EXCERPTED RECORDS
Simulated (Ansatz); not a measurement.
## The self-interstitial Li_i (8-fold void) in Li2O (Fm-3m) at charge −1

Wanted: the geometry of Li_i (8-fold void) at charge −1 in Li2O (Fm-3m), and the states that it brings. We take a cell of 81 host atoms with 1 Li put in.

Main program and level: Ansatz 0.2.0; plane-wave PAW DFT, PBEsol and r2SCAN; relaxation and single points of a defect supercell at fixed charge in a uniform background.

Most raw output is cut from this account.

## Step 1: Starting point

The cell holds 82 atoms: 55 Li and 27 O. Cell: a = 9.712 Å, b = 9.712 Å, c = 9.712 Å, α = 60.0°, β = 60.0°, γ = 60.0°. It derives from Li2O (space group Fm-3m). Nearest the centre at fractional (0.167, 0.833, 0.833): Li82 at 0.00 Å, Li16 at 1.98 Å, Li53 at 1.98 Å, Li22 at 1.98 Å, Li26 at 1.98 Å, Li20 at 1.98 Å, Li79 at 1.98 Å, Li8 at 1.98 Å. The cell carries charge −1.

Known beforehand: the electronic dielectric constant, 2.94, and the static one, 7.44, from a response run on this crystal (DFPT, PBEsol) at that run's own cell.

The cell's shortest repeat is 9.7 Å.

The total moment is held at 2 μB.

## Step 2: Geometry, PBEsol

WORK REQUEST
Full transcription, please: every entry, exactly as written.

TASK ANSWER
Simulated (Ansatz); not a measurement.
## The self-interstitial Li_i (8-fold void) in Li2O (Fm-3m) at charge −1

Wanted: the geometry of Li_i (8-fold void) at charge −1 in Li2O (Fm-3m), and the states that it brings. We take a cell of 81 host atoms with 1 Li put in.

Main program and level: Ansatz 0.2.0; plane-wave PAW DFT, PBEsol and r2SCAN; relaxation and single points of a defect supercell at fixed charge in a uniform background.

Most raw output is cut from this account.

## Step 1: Starting point

The cell holds 82 atoms: 55 Li and 27 O. Cell: a = 9.712 Å, b = 9.712 Å, c = 9.712 Å, α = 60.0°, β = 60.0°, γ = 60.0°. It derives from Li2O (space group Fm-3m). Nearest the centre at fractional (0.167, 0.833, 0.833): Li82 at 0.00 Å, Li16 at 1.98 Å, Li53 at 1.98 Å, Li22 at 1.98 Å, Li26 at 1.98 Å, Li20 at 1.98 Å, Li79 at 1.98 Å, Li8 at 1.98 Å. The cell carries charge −1.

Known beforehand: the electronic dielectric constant, 2.94, and the static one, 7.44, from a response run on this crystal (DFPT, PBEsol) at that run's own cell.

The cell's shortest repeat is 9.7 Å.

The total moment is held at 2 μB.

## Step 2: Geometry, PBEsol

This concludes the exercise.